__Assignment__.
A complete transcription of the material, exact in every line, is what is wanted.

__Data under study__.
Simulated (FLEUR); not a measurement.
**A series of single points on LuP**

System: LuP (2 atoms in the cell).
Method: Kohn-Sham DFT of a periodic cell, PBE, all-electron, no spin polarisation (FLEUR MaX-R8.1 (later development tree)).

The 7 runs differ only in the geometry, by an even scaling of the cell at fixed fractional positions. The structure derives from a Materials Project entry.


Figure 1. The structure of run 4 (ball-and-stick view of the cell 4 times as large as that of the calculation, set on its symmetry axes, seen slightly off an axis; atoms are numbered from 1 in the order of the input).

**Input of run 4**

__Exercise output__.
Simulated (FLEUR); not a measurement.
**A series of single points on LuP**

System: LuP (2 atoms in the cell).
Method: Kohn-Sham DFT of a periodic cell, PBE, all-electron, no spin polarisation (FLEUR MaX-R8.1 (later development tree)).

The 7 runs differ only in the geometry, by an even scaling of the cell at fixed fractional positions. The structure derives from a Materials Project entry.


Figure 1. The structure of run 4 (ball-and-stick view of the cell 4 times as large as that of the calculation, set on its symmetry axes, seen slightly off an axis; atoms are numbered from 1 in the order of the input).

**Input of run 4**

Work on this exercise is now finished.